- [ACTIVITY]:
Using the material that follows, output exactly the lines from the one containing "Br2 (a.u.) |" through the one containing "2.007 | 1.986 |", with both ends kept.

- [ENTRIES SHOWN]:
::::::

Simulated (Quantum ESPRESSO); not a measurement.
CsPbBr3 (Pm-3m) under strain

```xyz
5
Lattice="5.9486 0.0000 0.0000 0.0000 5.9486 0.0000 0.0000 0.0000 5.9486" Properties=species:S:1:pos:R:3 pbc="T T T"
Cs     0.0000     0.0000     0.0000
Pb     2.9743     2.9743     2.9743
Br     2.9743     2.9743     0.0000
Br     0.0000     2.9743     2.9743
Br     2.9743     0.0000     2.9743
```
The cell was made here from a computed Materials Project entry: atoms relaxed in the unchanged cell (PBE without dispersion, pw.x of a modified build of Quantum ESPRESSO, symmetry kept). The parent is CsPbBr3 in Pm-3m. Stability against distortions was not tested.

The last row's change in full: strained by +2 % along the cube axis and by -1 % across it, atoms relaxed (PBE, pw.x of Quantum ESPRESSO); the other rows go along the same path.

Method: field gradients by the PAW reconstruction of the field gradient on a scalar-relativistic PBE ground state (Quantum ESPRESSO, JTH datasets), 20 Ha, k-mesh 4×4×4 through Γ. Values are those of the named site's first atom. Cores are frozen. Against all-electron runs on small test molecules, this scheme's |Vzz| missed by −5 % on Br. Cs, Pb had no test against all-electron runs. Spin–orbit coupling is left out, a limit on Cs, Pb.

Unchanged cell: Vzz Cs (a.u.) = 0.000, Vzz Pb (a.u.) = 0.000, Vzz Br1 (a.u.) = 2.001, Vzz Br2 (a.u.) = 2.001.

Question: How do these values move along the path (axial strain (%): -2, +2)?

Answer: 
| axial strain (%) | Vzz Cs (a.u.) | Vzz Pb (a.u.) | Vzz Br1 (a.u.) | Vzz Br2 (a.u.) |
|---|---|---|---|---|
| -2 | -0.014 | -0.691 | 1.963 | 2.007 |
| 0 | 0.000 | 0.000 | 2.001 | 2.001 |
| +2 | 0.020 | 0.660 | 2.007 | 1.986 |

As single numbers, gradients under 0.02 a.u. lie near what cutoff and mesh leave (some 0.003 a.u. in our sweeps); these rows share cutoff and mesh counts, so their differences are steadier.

::::::

- [YOUR RESPONSE]:
| axial strain (%) | Vzz Cs (a.u.) | Vzz Pb (a.u.) | Vzz Br1 (a.u.) | Vzz Br2 (a.u.) |
|---|---|---|---|---|
| -2 | -0.014 | -0.691 | 1.963 | 2.007 |
| 0 | 0.000 | 0.000 | 2.001 | 2.001 |
| +2 | 0.020 | 0.660 | 2.007 | 1.986 |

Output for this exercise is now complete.